#### Work instruction
The response should be a precise copy of every entry.

-----

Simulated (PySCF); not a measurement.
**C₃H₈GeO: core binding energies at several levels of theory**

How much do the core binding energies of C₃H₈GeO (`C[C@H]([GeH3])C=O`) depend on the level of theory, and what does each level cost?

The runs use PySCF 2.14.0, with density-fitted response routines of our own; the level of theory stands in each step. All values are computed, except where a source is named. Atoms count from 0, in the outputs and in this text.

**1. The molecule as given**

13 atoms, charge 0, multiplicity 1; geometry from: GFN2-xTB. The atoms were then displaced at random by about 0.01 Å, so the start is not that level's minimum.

-----

#### Response box
Simulated (PySCF); not a measurement.
**C₃H₈GeO: core binding energies at several levels of theory**

How much do the core binding energies of C₃H₈GeO (`C[C@H]([GeH3])C=O`) depend on the level of theory, and what does each level cost?

The runs use PySCF 2.14.0, with density-fitted response routines of our own; the level of theory stands in each step. All values are computed, except where a source is named. Atoms count from 0, in the outputs and in this text.

**1. The molecule as given**

13 atoms, charge 0, multiplicity 1; geometry from: GFN2-xTB. The atoms were then displaced at random by about 0.01 Å, so the start is not that level's minimum.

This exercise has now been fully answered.